### [Given data]
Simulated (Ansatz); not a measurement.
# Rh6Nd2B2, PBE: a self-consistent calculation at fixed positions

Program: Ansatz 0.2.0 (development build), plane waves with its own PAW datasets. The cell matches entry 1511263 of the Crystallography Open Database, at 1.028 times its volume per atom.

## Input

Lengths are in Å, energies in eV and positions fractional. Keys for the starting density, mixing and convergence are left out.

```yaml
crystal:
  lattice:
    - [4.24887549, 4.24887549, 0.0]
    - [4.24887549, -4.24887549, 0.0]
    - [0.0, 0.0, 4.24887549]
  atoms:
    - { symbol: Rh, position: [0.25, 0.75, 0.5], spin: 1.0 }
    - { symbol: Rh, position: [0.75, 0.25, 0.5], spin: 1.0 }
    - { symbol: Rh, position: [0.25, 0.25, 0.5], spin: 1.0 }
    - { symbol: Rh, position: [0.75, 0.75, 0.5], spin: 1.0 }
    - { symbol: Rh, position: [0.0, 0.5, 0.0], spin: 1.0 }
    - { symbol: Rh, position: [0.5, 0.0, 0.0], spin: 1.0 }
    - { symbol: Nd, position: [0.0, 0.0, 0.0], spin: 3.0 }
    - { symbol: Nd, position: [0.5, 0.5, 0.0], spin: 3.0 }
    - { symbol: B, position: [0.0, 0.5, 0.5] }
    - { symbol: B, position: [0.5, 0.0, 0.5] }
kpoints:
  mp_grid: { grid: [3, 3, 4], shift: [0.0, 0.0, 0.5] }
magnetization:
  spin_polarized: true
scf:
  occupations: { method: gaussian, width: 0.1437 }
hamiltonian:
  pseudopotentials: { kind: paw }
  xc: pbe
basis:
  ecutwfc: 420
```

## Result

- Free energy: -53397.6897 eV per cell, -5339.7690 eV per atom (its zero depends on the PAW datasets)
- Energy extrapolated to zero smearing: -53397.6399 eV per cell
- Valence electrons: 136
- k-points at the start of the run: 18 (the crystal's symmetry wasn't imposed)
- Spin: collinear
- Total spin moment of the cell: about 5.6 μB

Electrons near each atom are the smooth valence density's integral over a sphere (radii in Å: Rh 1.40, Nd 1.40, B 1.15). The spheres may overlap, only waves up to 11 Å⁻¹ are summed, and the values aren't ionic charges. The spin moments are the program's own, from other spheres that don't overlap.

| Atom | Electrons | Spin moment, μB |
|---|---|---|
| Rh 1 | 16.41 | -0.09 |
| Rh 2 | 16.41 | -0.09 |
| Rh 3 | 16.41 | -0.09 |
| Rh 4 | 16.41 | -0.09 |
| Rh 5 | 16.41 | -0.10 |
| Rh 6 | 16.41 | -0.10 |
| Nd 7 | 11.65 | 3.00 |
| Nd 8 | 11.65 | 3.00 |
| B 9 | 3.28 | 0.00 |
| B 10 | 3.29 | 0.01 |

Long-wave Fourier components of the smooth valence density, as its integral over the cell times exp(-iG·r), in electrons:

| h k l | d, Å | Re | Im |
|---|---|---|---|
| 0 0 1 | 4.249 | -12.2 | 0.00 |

### [Required action]
Give back exactly the material above from its opening line to the line bearing "Program: Ansatz 0.2.0".

### [Response box]
Simulated (Ansatz); not a measurement.
# Rh6Nd2B2, PBE: a self-consistent calculation at fixed positions

Program: Ansatz 0.2.0 (development build), plane waves with its own PAW datasets. The cell matches entry 1511263 of the Crystallography Open Database, at 1.028 times its volume per atom.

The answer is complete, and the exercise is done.